[[ The data, beginning ]]

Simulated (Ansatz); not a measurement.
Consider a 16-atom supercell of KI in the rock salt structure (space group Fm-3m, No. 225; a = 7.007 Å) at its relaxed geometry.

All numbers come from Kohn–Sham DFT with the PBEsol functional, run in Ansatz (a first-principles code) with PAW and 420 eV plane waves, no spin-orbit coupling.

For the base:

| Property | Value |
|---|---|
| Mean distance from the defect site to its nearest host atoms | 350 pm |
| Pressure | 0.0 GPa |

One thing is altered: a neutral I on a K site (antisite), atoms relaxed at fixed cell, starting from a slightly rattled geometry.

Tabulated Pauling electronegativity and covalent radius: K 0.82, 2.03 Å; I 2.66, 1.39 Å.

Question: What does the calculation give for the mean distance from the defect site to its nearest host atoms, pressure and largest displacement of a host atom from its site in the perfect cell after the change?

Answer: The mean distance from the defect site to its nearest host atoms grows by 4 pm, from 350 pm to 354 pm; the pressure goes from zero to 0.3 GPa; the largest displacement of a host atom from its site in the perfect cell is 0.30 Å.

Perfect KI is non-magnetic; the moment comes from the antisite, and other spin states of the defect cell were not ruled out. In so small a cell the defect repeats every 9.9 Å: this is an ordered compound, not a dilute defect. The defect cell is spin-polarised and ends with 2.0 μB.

[[ The data, end ]]

Where the listing above has a line with "One thing is", start there, and output every line exactly through the line with "Question: What does", which is also included.

One thing is altered: a neutral I on a K site (antisite), atoms relaxed at fixed cell, starting from a slightly rattled geometry.

Tabulated Pauling electronegativity and covalent radius: K 0.82, 2.03 Å; I 2.66, 1.39 Å.

Question: What does the calculation give for the mean distance from the defect site to its nearest host atoms, pressure and largest displacement of a host atom from its site in the perfect cell after the change?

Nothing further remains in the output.